> **Available data**
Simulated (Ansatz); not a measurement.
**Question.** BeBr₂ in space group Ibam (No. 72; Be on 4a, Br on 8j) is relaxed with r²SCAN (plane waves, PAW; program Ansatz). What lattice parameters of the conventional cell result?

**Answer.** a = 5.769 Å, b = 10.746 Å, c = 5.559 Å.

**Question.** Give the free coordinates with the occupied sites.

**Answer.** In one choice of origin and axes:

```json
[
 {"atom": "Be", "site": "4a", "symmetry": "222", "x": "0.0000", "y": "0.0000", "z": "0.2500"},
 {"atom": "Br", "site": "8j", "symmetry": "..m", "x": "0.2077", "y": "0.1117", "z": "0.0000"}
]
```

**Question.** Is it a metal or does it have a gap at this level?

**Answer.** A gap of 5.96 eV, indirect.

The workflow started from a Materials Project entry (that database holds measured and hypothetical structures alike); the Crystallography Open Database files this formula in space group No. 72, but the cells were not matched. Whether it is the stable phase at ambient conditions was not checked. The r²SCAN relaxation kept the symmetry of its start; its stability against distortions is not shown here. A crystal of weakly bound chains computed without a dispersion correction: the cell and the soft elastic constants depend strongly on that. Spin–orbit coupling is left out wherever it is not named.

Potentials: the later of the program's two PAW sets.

> **Action item**
Quote the data above from the line containing "the occupied sites." to the line containing "at this level?", inclusive, and stop.

> **Worked solution**
**Question.** Give the free coordinates with the occupied sites.

**Answer.** In one choice of origin and axes:

```json
[
 {"atom": "Be", "site": "4a", "symmetry": "222", "x": "0.0000", "y": "0.0000", "z": "0.2500"},
 {"atom": "Br", "site": "8j", "symmetry": "..m", "x": "0.2077", "y": "0.1117", "z": "0.0000"}
]
```

**Question.** Is it a metal or does it have a gap at this level?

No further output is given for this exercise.